::: Entries provided

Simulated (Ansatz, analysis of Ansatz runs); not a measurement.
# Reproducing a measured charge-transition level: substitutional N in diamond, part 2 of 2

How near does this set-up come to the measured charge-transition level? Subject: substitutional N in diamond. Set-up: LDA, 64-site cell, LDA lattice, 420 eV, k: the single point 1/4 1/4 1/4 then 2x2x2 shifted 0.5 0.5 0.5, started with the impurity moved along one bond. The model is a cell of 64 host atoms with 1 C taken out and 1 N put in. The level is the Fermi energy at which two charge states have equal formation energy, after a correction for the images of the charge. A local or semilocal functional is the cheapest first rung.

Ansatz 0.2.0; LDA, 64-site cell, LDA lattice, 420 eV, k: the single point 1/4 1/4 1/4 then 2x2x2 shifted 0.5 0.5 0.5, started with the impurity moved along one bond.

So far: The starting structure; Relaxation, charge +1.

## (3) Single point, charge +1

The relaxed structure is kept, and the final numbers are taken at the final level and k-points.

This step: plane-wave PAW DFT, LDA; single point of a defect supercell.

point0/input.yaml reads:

::::::

Brief
Your job is to set down the whole listing a second time, exactly.

Written answer
Simulated (Ansatz, analysis of Ansatz runs); not a measurement.
# Reproducing a measured charge-transition level: substitutional N in diamond, part 2 of 2

How near does this set-up come to the measured charge-transition level? Subject: substitutional N in diamond. Set-up: LDA, 64-site cell, LDA lattice, 420 eV, k: the single point 1/4 1/4 1/4 then 2x2x2 shifted 0.5 0.5 0.5, started with the impurity moved along one bond. The model is a cell of 64 host atoms with 1 C taken out and 1 N put in. The level is the Fermi energy at which two charge states have equal formation energy, after a correction for the images of the charge. A local or semilocal functional is the cheapest first rung.

Ansatz 0.2.0; LDA, 64-site cell, LDA lattice, 420 eV, k: the single point 1/4 1/4 1/4 then 2x2x2 shifted 0.5 0.5 0.5, started with the impurity moved along one bond.

So far: The starting structure; Relaxation, charge +1.

## (3) Single point, charge +1

The relaxed structure is kept, and the final numbers are taken at the final level and k-points.

This step: plane-wave PAW DFT, LDA; single point of a defect supercell.

point0/input.yaml reads:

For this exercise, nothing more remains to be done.